____________________

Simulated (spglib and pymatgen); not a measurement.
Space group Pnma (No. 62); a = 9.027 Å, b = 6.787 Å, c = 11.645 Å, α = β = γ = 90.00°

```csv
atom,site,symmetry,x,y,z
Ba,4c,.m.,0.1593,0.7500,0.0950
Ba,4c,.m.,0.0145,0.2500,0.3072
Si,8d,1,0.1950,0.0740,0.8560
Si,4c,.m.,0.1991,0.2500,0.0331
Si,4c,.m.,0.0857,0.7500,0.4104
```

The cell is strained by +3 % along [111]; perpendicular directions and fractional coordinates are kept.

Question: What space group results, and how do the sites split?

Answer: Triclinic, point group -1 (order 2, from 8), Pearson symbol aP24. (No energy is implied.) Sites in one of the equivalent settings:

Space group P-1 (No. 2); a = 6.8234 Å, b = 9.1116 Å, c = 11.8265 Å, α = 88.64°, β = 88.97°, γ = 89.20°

____________________

## Work request
Reproduce the data exactly. Keep every line intact.

## Exercise response
Simulated (spglib and pymatgen); not a measurement.
Space group Pnma (No. 62); a = 9.027 Å, b = 6.787 Å, c = 11.645 Å, α = β = γ = 90.00°

```csv
atom,site,symmetry,x,y,z
Ba,4c,.m.,0.1593,0.7500,0.0950
Ba,4c,.m.,0.0145,0.2500,0.3072
Si,8d,1,0.1950,0.0740,0.8560
Si,4c,.m.,0.1991,0.2500,0.0331
Si,4c,.m.,0.0857,0.7500,0.4104
```

The cell is strained by +3 % along [111]; perpendicular directions and fractional coordinates are kept.

Question: What space group results, and how do the sites split?

Answer: Triclinic, point group -1 (order 2, from 8), Pearson symbol aP24. (No energy is implied.) Sites in one of the equivalent settings:

Space group P-1 (No. 2); a = 6.8234 Å, b = 9.1116 Å, c = 11.8265 Å, α = 88.64°, β = 88.97°, γ = 89.20°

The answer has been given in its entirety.